- RECORDS SUPPLIED -
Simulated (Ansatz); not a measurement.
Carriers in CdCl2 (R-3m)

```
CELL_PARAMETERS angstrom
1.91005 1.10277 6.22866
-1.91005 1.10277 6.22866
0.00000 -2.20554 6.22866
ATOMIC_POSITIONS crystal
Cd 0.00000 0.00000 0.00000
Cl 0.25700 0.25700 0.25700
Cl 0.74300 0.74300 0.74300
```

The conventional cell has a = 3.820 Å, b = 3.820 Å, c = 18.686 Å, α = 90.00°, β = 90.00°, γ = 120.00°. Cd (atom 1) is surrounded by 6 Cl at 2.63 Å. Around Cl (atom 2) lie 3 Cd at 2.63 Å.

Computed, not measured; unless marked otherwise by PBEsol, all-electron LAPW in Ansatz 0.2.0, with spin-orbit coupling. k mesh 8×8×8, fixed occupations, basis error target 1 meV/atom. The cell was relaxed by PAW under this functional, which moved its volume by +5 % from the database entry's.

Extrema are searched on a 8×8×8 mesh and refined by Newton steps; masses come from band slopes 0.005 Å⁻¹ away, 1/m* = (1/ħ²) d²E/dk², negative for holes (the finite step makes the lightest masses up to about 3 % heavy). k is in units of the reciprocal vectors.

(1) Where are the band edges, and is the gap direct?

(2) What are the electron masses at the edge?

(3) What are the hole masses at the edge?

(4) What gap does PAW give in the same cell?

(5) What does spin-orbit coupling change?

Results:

- EXERCISE -
Copy nothing beyond the line containing "The conventional cell". Transcribe exactly from the first line of the entries down to that line, inclusive.

- EXPECTED ANSWER -
Simulated (Ansatz); not a measurement.
Carriers in CdCl2 (R-3m)

```
CELL_PARAMETERS angstrom
1.91005 1.10277 6.22866
-1.91005 1.10277 6.22866
0.00000 -2.20554 6.22866
ATOMIC_POSITIONS crystal
Cd 0.00000 0.00000 0.00000
Cl 0.25700 0.25700 0.25700
Cl 0.74300 0.74300 0.74300
```

The conventional cell has a = 3.820 Å, b = 3.820 Å, c = 18.686 Å, α = 90.00°, β = 90.00°, γ = 120.00°. Cd (atom 1) is surrounded by 6 Cl at 2.63 Å. Around Cl (atom 2) lie 3 Cd at 2.63 Å.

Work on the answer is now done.